Extracted records.
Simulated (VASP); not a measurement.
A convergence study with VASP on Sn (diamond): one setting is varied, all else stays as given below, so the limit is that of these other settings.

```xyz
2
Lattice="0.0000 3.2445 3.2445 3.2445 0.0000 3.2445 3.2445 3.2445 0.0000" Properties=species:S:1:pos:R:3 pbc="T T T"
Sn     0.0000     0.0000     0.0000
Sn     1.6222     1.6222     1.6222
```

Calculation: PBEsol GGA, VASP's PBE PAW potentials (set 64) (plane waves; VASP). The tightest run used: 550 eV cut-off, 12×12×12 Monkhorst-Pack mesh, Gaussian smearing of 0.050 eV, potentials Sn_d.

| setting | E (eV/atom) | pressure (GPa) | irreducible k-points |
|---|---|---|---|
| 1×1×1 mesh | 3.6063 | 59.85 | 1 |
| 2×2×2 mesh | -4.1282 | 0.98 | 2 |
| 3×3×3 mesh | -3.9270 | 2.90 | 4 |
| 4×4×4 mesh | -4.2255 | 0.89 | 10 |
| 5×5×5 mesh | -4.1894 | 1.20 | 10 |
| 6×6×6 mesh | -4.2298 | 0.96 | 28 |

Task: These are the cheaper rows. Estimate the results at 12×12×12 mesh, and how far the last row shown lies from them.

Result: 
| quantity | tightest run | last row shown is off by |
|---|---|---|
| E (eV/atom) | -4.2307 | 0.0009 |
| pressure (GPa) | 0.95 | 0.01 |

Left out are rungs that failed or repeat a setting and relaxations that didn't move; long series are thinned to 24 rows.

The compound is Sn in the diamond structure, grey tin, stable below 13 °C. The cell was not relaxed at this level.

Action item. From the entries above, return exactly the line containing "-4.1282 | 0.98 | 2 |", the line containing "Left out are", and all lines between, and nothing else.

Written answer.
| 2×2×2 mesh | -4.1282 | 0.98 | 2 |
| 3×3×3 mesh | -3.9270 | 2.90 | 4 |
| 4×4×4 mesh | -4.2255 | 0.89 | 10 |
| 5×5×5 mesh | -4.1894 | 1.20 | 10 |
| 6×6×6 mesh | -4.2298 | 0.96 | 28 |

Task: These are the cheaper rows. Estimate the results at 12×12×12 mesh, and how far the last row shown lies from them.

Result: 
| quantity | tightest run | last row shown is off by |
|---|---|---|
| E (eV/atom) | -4.2307 | 0.0009 |
| pressure (GPa) | 0.95 | 0.01 |

Left out are rungs that failed or repeat a setting and relaxations that didn't move; long series are thinned to 24 rows.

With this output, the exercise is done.